Brief: Output all of the entries exactly as written.

Data excerpts:
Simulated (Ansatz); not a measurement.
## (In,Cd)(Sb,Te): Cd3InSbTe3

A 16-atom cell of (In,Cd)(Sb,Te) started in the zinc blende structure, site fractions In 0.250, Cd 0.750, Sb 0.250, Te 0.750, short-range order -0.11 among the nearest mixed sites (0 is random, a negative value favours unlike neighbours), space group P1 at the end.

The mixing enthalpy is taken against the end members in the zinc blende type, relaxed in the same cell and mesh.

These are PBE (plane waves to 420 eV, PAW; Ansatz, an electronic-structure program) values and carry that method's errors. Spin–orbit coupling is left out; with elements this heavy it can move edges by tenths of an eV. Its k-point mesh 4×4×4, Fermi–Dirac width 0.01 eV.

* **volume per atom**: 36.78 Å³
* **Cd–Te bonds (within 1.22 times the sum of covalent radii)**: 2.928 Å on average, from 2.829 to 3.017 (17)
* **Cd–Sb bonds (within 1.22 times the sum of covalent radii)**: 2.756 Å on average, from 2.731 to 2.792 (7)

Exercise output:
Simulated (Ansatz); not a measurement.
## (In,Cd)(Sb,Te): Cd3InSbTe3

A 16-atom cell of (In,Cd)(Sb,Te) started in the zinc blende structure, site fractions In 0.250, Cd 0.750, Sb 0.250, Te 0.750, short-range order -0.11 among the nearest mixed sites (0 is random, a negative value favours unlike neighbours), space group P1 at the end.

The mixing enthalpy is taken against the end members in the zinc blende type, relaxed in the same cell and mesh.

These are PBE (plane waves to 420 eV, PAW; Ansatz, an electronic-structure program) values and carry that method's errors. Spin–orbit coupling is left out; with elements this heavy it can move edges by tenths of an eV. Its k-point mesh 4×4×4, Fermi–Dirac width 0.01 eV.

* **volume per atom**: 36.78 Å³
* **Cd–Te bonds (within 1.22 times the sum of covalent radii)**: 2.928 Å on average, from 2.829 to 3.017 (17)
* **Cd–Sb bonds (within 1.22 times the sum of covalent radii)**: 2.756 Å on average, from 2.731 to 2.792 (7)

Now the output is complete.